**Records provided**
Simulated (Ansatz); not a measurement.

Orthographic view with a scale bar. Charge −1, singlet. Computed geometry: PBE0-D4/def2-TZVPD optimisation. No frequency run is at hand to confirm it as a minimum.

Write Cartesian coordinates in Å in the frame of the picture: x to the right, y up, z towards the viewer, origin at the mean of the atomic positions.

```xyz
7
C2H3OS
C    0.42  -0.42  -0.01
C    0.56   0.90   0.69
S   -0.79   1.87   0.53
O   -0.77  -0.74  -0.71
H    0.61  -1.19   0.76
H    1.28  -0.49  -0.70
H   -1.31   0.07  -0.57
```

**Work instruction**
The output is every entry, printed exactly as it reads.

**Your solution**
Simulated (Ansatz); not a measurement.

Orthographic view with a scale bar. Charge −1, singlet. Computed geometry: PBE0-D4/def2-TZVPD optimisation. No frequency run is at hand to confirm it as a minimum.

Write Cartesian coordinates in Å in the frame of the picture: x to the right, y up, z towards the viewer, origin at the mean of the atomic positions.

```xyz
7
C2H3OS
C    0.42  -0.42  -0.01
C    0.56   0.90   0.69
S   -0.79   1.87   0.53
O   -0.77  -0.74  -0.71
H    0.61  -1.19   0.76
H    1.28  -0.49  -0.70
H   -1.31   0.07  -0.57
```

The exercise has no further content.